SUPPLIED RECORDS START

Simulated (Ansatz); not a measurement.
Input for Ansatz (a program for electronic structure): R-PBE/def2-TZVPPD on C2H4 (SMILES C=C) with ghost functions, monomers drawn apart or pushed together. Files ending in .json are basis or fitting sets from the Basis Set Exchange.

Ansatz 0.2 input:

SUPPLIED RECORDS END

Every entry is to be returned exactly, with nothing dropped.

Simulated (Ansatz); not a measurement.
Input for Ansatz (a program for electronic structure): R-PBE/def2-TZVPPD on C2H4 (SMILES C=C) with ghost functions, monomers drawn apart or pushed together. Files ending in .json are basis or fitting sets from the Basis Set Exchange.

Ansatz 0.2 input:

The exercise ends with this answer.